DATASET EXCERPTS: Begin

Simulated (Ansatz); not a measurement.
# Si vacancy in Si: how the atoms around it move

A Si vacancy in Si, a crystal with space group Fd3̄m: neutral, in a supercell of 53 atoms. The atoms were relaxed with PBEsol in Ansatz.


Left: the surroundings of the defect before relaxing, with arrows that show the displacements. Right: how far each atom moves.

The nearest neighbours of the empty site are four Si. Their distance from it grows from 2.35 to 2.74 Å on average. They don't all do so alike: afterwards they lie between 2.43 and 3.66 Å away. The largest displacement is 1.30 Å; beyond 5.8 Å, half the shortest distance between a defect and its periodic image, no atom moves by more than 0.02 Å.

DATASET EXCERPTS: End

> _ACTIVITY_
Once you reach the line with "# Si vacancy" in the data above, copy it and every line after it exactly, up to and including the line with "Left: the surroundings".

> _WRITTEN SOLUTION_
# Si vacancy in Si: how the atoms around it move

A Si vacancy in Si, a crystal with space group Fd3̄m: neutral, in a supercell of 53 atoms. The atoms were relaxed with PBEsol in Ansatz.


Left: the surroundings of the defect before relaxing, with arrows that show the displacements. Right: how far each atom moves.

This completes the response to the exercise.